Reproduce the records below exactly, but only between the lines holding "point with PBE**" and "mesh | 6 × 6 × 4 |", inclusive.

[Start of section]

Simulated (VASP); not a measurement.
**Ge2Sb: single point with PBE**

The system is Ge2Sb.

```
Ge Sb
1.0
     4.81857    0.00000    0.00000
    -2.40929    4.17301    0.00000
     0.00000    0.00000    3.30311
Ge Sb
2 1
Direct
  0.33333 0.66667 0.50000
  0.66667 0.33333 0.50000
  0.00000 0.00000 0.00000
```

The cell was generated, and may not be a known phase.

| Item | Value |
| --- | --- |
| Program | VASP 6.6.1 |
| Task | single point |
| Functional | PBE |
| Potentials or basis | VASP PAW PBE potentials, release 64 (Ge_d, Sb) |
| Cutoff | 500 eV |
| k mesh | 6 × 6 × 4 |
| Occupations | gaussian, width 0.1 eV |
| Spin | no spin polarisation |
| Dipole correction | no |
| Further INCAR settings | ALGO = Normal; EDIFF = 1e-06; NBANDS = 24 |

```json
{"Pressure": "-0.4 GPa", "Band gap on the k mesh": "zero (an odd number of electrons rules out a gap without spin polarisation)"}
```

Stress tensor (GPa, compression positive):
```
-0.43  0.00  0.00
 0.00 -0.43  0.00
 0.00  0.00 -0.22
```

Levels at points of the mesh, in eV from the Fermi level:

[End of section]

▶ **Problem solution**
**Ge2Sb: single point with PBE**

The system is Ge2Sb.

```
Ge Sb
1.0
     4.81857    0.00000    0.00000
    -2.40929    4.17301    0.00000
     0.00000    0.00000    3.30311
Ge Sb
2 1
Direct
  0.33333 0.66667 0.50000
  0.66667 0.33333 0.50000
  0.00000 0.00000 0.00000
```

The cell was generated, and may not be a known phase.

| Item | Value |
| --- | --- |
| Program | VASP 6.6.1 |
| Task | single point |
| Functional | PBE |
| Potentials or basis | VASP PAW PBE potentials, release 64 (Ge_d, Sb) |
| Cutoff | 500 eV |
| k mesh | 6 × 6 × 4 |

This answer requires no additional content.